[[ DATASET EXCERPTS, beginning ]]
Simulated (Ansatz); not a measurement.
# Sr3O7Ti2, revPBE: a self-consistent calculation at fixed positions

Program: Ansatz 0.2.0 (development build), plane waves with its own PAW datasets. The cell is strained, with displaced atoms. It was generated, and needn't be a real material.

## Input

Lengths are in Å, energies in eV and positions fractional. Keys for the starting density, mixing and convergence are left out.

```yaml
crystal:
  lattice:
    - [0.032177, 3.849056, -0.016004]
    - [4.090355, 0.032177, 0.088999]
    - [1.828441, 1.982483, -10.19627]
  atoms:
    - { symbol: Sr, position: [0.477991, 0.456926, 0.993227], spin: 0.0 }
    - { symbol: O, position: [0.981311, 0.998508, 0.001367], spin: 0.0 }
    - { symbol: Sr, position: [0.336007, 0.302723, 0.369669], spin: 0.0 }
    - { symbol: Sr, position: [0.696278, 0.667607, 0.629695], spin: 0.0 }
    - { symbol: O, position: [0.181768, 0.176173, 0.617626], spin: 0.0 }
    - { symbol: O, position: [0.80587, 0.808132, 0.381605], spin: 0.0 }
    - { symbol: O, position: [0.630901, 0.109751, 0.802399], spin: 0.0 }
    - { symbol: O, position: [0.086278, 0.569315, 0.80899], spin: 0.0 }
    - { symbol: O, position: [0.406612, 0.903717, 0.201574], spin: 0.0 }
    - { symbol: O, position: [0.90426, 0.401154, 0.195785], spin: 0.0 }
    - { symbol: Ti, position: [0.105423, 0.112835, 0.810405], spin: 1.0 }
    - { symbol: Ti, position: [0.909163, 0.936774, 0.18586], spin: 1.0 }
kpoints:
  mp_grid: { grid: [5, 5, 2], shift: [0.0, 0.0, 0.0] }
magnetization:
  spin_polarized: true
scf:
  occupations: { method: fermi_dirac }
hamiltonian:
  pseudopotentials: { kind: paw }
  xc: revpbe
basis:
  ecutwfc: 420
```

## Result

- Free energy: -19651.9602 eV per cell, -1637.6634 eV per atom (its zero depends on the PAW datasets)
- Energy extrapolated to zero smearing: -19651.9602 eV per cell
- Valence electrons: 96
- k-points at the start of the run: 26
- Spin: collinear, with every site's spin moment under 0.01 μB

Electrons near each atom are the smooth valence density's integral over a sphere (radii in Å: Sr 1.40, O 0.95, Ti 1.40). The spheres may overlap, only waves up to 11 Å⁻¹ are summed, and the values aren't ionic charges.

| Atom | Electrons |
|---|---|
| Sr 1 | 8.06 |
[[ DATASET EXCERPTS, end ]]

Exactly as written, reproduce the lines of the data above from the first line through the line where "- Free energy: -19651.9602" appears.

§ **RESULT**
Simulated (Ansatz); not a measurement.
# Sr3O7Ti2, revPBE: a self-consistent calculation at fixed positions

Program: Ansatz 0.2.0 (development build), plane waves with its own PAW datasets. The cell is strained, with displaced atoms. It was generated, and needn't be a real material.

## Input

Lengths are in Å, energies in eV and positions fractional. Keys for the starting density, mixing and convergence are left out.

```yaml
crystal:
  lattice:
    - [0.032177, 3.849056, -0.016004]
    - [4.090355, 0.032177, 0.088999]
    - [1.828441, 1.982483, -10.19627]
  atoms:
    - { symbol: Sr, position: [0.477991, 0.456926, 0.993227], spin: 0.0 }
    - { symbol: O, position: [0.981311, 0.998508, 0.001367], spin: 0.0 }
    - { symbol: Sr, position: [0.336007, 0.302723, 0.369669], spin: 0.0 }
    - { symbol: Sr, position: [0.696278, 0.667607, 0.629695], spin: 0.0 }
    - { symbol: O, position: [0.181768, 0.176173, 0.617626], spin: 0.0 }
    - { symbol: O, position: [0.80587, 0.808132, 0.381605], spin: 0.0 }
    - { symbol: O, position: [0.630901, 0.109751, 0.802399], spin: 0.0 }
    - { symbol: O, position: [0.086278, 0.569315, 0.80899], spin: 0.0 }
    - { symbol: O, position: [0.406612, 0.903717, 0.201574], spin: 0.0 }
    - { symbol: O, position: [0.90426, 0.401154, 0.195785], spin: 0.0 }
    - { symbol: Ti, position: [0.105423, 0.112835, 0.810405], spin: 1.0 }
    - { symbol: Ti, position: [0.909163, 0.936774, 0.18586], spin: 1.0 }
kpoints:
  mp_grid: { grid: [5, 5, 2], shift: [0.0, 0.0, 0.0] }
magnetization:
  spin_polarized: true
scf:
  occupations: { method: fermi_dirac }
hamiltonian:
  pseudopotentials: { kind: paw }
  xc: revpbe
basis:
  ecutwfc: 420
```

## Result

- Free energy: -19651.9602 eV per cell, -1637.6634 eV per atom (its zero depends on the PAW datasets)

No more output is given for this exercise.